Extracted data:
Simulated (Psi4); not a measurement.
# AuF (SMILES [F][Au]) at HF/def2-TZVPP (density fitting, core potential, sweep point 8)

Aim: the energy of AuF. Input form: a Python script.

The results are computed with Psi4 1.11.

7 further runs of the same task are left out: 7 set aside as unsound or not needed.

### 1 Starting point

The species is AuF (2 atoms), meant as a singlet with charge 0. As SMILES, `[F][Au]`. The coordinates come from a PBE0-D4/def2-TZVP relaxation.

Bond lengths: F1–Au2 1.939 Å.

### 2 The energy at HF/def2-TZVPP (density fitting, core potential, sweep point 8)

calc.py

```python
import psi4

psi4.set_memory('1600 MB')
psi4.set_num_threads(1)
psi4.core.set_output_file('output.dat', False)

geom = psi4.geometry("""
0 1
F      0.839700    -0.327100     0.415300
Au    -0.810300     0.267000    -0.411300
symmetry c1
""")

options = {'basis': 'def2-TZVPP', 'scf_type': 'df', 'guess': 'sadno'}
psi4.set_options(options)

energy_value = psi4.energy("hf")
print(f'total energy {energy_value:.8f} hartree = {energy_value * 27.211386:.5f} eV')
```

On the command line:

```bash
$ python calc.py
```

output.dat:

Brief: Could you retype every record above exactly as written?

Written reply:
Simulated (Psi4); not a measurement.
# AuF (SMILES [F][Au]) at HF/def2-TZVPP (density fitting, core potential, sweep point 8)

Aim: the energy of AuF. Input form: a Python script.

The results are computed with Psi4 1.11.

7 further runs of the same task are left out: 7 set aside as unsound or not needed.

### 1 Starting point

The species is AuF (2 atoms), meant as a singlet with charge 0. As SMILES, `[F][Au]`. The coordinates come from a PBE0-D4/def2-TZVP relaxation.

Bond lengths: F1–Au2 1.939 Å.

### 2 The energy at HF/def2-TZVPP (density fitting, core potential, sweep point 8)

calc.py

```python
import psi4

psi4.set_memory('1600 MB')
psi4.set_num_threads(1)
psi4.core.set_output_file('output.dat', False)

geom = psi4.geometry("""
0 1
F      0.839700    -0.327100     0.415300
Au    -0.810300     0.267000    -0.411300
symmetry c1
""")

options = {'basis': 'def2-TZVPP', 'scf_type': 'df', 'guess': 'sadno'}
psi4.set_options(options)

energy_value = psi4.energy("hf")
print(f'total energy {energy_value:.8f} hartree = {energy_value * 27.211386:.5f} eV')
```

On the command line:

```bash
$ python calc.py
```

output.dat:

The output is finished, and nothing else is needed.